## Work instruction:
Exactly as written, copy the lines that run from the start of the data below to the line containing "It takes space", both ends included.

## Source data:
=== Begin Enclosure ===

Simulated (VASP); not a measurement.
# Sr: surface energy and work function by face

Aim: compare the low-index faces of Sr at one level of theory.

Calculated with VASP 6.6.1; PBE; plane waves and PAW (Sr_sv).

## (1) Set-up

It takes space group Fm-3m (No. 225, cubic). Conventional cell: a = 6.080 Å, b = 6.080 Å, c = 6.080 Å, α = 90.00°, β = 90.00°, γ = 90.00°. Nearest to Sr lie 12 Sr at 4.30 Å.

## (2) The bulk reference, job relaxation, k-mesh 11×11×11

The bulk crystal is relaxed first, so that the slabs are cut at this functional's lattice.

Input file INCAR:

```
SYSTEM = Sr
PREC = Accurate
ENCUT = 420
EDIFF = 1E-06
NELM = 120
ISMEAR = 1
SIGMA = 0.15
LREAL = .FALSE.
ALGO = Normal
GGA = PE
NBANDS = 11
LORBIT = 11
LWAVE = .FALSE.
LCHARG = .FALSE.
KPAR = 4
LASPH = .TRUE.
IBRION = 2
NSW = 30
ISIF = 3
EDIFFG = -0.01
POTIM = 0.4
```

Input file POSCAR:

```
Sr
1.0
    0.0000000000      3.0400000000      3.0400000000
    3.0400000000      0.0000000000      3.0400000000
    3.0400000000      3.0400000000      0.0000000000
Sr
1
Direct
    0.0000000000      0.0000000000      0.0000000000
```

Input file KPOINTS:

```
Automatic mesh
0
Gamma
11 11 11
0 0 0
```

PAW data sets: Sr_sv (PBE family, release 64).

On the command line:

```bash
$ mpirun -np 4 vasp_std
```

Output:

=== End Enclosure ===

## Exercise response:
Simulated (VASP); not a measurement.
# Sr: surface energy and work function by face

Aim: compare the low-index faces of Sr at one level of theory.

Calculated with VASP 6.6.1; PBE; plane waves and PAW (Sr_sv).

## (1) Set-up

It takes space group Fm-3m (No. 225, cubic). Conventional cell: a = 6.080 Å, b = 6.080 Å, c = 6.080 Å, α = 90.00°, β = 90.00°, γ = 90.00°. Nearest to Sr lie 12 Sr at 4.30 Å.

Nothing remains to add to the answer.